Raw data:
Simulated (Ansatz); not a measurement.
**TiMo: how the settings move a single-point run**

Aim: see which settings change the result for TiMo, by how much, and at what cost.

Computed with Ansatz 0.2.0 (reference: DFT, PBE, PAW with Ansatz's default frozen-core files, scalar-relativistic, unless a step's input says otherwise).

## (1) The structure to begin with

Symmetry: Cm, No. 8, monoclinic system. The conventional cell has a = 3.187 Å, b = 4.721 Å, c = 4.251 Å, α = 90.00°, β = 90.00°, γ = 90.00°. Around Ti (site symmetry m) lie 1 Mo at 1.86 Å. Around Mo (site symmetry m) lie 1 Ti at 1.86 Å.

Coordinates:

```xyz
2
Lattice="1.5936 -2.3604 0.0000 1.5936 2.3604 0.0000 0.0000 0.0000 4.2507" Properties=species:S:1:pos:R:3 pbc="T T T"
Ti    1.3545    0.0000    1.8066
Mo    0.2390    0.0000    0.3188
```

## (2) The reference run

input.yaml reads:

Required action: Copy, exactly and only, the lines above that begin with the one containing "Symmetry: Cm, No." and finish with the one containing "## (2) The reference run".

Task answer:
Symmetry: Cm, No. 8, monoclinic system. The conventional cell has a = 3.187 Å, b = 4.721 Å, c = 4.251 Å, α = 90.00°, β = 90.00°, γ = 90.00°. Around Ti (site symmetry m) lie 1 Mo at 1.86 Å. Around Mo (site symmetry m) lie 1 Ti at 1.86 Å.

Coordinates:

```xyz
2
Lattice="1.5936 -2.3604 0.0000 1.5936 2.3604 0.0000 0.0000 0.0000 4.2507" Properties=species:S:1:pos:R:3 pbc="T T T"
Ti    1.3545    0.0000    1.8066
Mo    0.2390    0.0000    0.3188
```

## (2) The reference run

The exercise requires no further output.